**Data extracts**
+--
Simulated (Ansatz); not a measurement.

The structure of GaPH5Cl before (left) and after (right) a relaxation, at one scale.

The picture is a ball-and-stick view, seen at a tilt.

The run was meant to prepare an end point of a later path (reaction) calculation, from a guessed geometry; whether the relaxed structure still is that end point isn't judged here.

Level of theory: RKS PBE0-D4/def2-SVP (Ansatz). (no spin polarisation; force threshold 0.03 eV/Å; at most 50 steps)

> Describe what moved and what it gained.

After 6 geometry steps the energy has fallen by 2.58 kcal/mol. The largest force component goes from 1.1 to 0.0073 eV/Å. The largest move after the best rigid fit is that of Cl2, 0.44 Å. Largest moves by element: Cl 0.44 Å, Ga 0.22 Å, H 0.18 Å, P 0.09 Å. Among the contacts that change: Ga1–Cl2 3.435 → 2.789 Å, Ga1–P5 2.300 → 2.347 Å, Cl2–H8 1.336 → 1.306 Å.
+--

**Activity**
All of the entries above, written out exactly, make up the reply.

**Written answer**
Simulated (Ansatz); not a measurement.

The structure of GaPH5Cl before (left) and after (right) a relaxation, at one scale.

The picture is a ball-and-stick view, seen at a tilt.

The run was meant to prepare an end point of a later path (reaction) calculation, from a guessed geometry; whether the relaxed structure still is that end point isn't judged here.

Level of theory: RKS PBE0-D4/def2-SVP (Ansatz). (no spin polarisation; force threshold 0.03 eV/Å; at most 50 steps)

> Describe what moved and what it gained.

After 6 geometry steps the energy has fallen by 2.58 kcal/mol. The largest force component goes from 1.1 to 0.0073 eV/Å. The largest move after the best rigid fit is that of Cl2, 0.44 Å. Largest moves by element: Cl 0.44 Å, Ga 0.22 Å, H 0.18 Å, P 0.09 Å. Among the contacts that change: Ga1–Cl2 3.435 → 2.789 Å, Ga1–P5 2.300 → 2.347 Å, Cl2–H8 1.336 → 1.306 Å.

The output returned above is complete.